■ Given information:
━━━━━━

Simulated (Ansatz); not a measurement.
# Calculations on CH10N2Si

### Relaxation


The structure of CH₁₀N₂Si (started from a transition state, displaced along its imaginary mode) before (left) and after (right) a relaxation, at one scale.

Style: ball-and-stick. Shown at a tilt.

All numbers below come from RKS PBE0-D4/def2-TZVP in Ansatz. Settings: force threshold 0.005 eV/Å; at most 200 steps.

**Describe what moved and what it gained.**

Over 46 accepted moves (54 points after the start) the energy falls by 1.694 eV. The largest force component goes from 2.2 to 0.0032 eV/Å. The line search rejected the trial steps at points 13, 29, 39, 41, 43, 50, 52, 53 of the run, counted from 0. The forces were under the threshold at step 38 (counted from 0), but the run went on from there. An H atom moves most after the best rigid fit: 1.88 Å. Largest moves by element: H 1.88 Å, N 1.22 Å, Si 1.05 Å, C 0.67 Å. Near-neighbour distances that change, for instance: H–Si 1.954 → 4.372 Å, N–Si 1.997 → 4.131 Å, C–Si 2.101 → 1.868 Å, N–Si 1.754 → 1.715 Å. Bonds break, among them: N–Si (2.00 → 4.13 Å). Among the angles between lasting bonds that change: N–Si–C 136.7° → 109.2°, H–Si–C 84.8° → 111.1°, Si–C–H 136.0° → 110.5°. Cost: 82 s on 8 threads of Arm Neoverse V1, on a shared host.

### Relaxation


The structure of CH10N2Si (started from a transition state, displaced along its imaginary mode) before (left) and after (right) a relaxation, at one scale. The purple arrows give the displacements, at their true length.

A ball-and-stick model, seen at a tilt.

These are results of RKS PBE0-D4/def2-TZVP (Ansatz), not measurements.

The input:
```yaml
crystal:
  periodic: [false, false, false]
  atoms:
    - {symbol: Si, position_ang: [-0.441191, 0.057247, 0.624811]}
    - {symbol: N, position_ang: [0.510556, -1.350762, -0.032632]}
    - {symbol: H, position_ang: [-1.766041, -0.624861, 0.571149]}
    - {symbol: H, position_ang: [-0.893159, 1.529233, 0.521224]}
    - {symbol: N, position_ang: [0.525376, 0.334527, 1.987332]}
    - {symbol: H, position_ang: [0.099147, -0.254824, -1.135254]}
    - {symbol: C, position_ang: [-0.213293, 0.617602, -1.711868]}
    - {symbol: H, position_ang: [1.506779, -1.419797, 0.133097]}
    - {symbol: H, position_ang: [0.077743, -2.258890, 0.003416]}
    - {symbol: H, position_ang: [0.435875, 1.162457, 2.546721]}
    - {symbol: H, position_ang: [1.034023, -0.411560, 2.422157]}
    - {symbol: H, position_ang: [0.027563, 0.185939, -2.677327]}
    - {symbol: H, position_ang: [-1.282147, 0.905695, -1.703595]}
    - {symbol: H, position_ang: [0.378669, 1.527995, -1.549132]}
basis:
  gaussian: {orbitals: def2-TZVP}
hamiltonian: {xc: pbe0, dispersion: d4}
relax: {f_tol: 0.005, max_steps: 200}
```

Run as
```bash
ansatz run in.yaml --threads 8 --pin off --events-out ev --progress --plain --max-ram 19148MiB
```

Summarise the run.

━━━━━━

■ Work item:
Taking the entries above, restate exactly those lines that fall between the line with "# Calculations on CH10N2Si" and the line with "All numbers below", keeping both of those lines too.

■ Response area:
# Calculations on CH10N2Si

### Relaxation


The structure of CH₁₀N₂Si (started from a transition state, displaced along its imaginary mode) before (left) and after (right) a relaxation, at one scale.

Style: ball-and-stick. Shown at a tilt.

All numbers below come from RKS PBE0-D4/def2-TZVP in Ansatz. Settings: force threshold 0.005 eV/Å; at most 200 steps.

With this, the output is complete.